▶ **Assigned task**:
Set down each line from the start of the material exactly, please, up to and including the one that contains "The runs below".

▶ **Data to examine**:
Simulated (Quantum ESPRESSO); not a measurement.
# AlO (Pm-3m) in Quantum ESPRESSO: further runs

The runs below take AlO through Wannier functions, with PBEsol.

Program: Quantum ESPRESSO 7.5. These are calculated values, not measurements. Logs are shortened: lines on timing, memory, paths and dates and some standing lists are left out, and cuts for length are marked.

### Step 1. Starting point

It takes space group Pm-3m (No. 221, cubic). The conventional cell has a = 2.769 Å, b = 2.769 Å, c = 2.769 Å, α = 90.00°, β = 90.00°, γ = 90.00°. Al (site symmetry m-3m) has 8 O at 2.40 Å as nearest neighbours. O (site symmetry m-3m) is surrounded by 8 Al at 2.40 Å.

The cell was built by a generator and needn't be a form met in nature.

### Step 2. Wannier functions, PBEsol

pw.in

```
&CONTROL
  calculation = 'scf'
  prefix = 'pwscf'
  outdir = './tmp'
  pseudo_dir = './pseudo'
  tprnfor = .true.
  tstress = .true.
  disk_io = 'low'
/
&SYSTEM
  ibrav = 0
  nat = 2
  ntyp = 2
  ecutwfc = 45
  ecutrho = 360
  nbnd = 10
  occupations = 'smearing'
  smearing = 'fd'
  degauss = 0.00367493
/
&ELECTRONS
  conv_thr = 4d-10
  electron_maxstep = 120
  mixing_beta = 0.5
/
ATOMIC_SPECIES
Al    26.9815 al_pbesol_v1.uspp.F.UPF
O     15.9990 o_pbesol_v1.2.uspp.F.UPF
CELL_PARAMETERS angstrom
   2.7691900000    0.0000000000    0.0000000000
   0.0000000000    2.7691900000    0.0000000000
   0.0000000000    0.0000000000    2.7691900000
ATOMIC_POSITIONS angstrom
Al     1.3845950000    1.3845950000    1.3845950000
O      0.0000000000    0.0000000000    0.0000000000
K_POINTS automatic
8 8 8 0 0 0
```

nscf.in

▶ **Exercise answer**:
Simulated (Quantum ESPRESSO); not a measurement.
# AlO (Pm-3m) in Quantum ESPRESSO: further runs

The runs below take AlO through Wannier functions, with PBEsol.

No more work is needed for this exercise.